Task item
Your answer should be the exact lines of the data below from the one containing "- Free energy: -18793.1965" through the one containing "- Spin: spinor"; please include nothing else.

* * * *

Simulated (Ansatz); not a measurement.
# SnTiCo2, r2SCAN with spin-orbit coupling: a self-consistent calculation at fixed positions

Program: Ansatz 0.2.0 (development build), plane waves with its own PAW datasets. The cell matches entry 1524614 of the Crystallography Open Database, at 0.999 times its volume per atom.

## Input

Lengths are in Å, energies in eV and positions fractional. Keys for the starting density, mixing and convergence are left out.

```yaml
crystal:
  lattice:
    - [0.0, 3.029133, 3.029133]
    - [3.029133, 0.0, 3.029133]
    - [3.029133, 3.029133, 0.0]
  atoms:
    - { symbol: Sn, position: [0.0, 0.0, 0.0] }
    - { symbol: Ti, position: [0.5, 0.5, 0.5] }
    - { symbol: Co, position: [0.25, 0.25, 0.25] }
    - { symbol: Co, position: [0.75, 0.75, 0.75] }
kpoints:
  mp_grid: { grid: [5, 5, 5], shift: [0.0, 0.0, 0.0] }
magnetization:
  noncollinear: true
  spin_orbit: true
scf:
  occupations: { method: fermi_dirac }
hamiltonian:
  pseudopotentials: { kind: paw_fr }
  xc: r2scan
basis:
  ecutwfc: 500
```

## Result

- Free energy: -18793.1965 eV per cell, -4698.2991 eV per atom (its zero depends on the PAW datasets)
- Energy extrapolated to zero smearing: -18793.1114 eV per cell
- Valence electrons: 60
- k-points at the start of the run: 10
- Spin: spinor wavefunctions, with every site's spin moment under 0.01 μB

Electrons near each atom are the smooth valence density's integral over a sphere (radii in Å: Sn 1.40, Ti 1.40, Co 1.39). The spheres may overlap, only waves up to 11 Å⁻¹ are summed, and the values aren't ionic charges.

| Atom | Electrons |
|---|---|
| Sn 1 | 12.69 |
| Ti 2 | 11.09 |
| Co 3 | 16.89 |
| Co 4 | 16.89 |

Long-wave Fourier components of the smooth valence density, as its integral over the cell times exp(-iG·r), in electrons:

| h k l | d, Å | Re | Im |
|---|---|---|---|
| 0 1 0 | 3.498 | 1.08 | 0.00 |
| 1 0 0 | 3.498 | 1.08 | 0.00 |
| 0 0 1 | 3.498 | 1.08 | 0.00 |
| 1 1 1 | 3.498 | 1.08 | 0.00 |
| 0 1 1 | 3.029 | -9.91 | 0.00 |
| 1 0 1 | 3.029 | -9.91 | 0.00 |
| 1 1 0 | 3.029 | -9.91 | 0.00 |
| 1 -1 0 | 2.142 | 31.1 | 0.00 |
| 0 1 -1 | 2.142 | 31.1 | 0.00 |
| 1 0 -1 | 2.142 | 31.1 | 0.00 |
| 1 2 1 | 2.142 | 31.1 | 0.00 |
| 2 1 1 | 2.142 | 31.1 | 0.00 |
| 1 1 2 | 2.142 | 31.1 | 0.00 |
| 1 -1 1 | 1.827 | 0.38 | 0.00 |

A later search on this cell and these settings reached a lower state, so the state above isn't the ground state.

* * * *

Exercise response
- Free energy: -18793.1965 eV per cell, -4698.2991 eV per atom (its zero depends on the PAW datasets)
- Energy extrapolated to zero smearing: -18793.1114 eV per cell
- Valence electrons: 60
- k-points at the start of the run: 10
- Spin: spinor wavefunctions, with every site's spin moment under 0.01 μB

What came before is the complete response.